■ Dataset excerpts
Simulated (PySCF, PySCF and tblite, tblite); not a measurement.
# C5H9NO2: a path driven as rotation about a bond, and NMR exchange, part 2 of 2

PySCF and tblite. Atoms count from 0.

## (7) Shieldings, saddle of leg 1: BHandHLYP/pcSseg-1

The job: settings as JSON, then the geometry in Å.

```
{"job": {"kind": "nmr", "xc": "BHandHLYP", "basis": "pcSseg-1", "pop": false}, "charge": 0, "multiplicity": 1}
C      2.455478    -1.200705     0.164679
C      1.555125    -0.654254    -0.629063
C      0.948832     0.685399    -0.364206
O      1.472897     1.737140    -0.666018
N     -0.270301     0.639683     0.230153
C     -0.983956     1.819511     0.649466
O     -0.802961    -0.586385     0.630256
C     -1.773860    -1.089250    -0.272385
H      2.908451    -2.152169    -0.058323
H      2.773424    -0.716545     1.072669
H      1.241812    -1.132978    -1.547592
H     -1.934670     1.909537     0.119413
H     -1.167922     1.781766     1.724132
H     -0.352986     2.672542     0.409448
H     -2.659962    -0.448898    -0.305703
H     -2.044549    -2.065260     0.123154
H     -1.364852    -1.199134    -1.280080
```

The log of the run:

■ Work order
Please make an exact copy of the entries, down to the last character.

■ Task response
Simulated (PySCF, PySCF and tblite, tblite); not a measurement.
# C5H9NO2: a path driven as rotation about a bond, and NMR exchange, part 2 of 2

PySCF and tblite. Atoms count from 0.

## (7) Shieldings, saddle of leg 1: BHandHLYP/pcSseg-1

The job: settings as JSON, then the geometry in Å.

```
{"job": {"kind": "nmr", "xc": "BHandHLYP", "basis": "pcSseg-1", "pop": false}, "charge": 0, "multiplicity": 1}
C      2.455478    -1.200705     0.164679
C      1.555125    -0.654254    -0.629063
C      0.948832     0.685399    -0.364206
O      1.472897     1.737140    -0.666018
N     -0.270301     0.639683     0.230153
C     -0.983956     1.819511     0.649466
O     -0.802961    -0.586385     0.630256
C     -1.773860    -1.089250    -0.272385
H      2.908451    -2.152169    -0.058323
H      2.773424    -0.716545     1.072669
H      1.241812    -1.132978    -1.547592
H     -1.934670     1.909537     0.119413
H     -1.167922     1.781766     1.724132
H     -0.352986     2.672542     0.409448
H     -2.659962    -0.448898    -0.305703
H     -2.044549    -2.065260     0.123154
H     -1.364852    -1.199134    -1.280080
```

The log of the run:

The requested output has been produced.